ACTIVITY:
Output an exact reproduction of the data.

====== MATERIAL SUPPLIED

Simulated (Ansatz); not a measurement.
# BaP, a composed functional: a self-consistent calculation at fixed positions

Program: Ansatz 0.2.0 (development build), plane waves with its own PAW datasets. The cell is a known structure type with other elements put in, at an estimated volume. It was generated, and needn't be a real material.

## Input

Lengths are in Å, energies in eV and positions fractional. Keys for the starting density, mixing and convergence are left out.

============

YOUR RESPONSE:
Simulated (Ansatz); not a measurement.
# BaP, a composed functional: a self-consistent calculation at fixed positions

Program: Ansatz 0.2.0 (development build), plane waves with its own PAW datasets. The cell is a known structure type with other elements put in, at an estimated volume. It was generated, and needn't be a real material.

## Input

Lengths are in Å, energies in eV and positions fractional. Keys for the starting density, mixing and convergence are left out.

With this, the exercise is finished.